A faithful, complete copy of the records is required.

*** Opening of RECORDED DATA ***

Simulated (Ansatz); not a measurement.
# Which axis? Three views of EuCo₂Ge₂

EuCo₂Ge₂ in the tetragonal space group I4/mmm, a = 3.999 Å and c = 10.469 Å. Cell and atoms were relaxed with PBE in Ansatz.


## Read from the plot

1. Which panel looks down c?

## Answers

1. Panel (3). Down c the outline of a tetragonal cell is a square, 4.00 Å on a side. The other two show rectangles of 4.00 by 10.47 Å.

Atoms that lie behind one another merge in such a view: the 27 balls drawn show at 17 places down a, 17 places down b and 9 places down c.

*** Close of RECORDED DATA ***

● WRITTEN SOLUTION
Simulated (Ansatz); not a measurement.
# Which axis? Three views of EuCo₂Ge₂

EuCo₂Ge₂ in the tetragonal space group I4/mmm, a = 3.999 Å and c = 10.469 Å. Cell and atoms were relaxed with PBE in Ansatz.


## Read from the plot

1. Which panel looks down c?

## Answers

1. Panel (3). Down c the outline of a tetragonal cell is a square, 4.00 Å on a side. The other two show rectangles of 4.00 by 10.47 Å.

Atoms that lie behind one another merge in such a view: the 27 balls drawn show at 17 places down a, 17 places down b and 9 places down c.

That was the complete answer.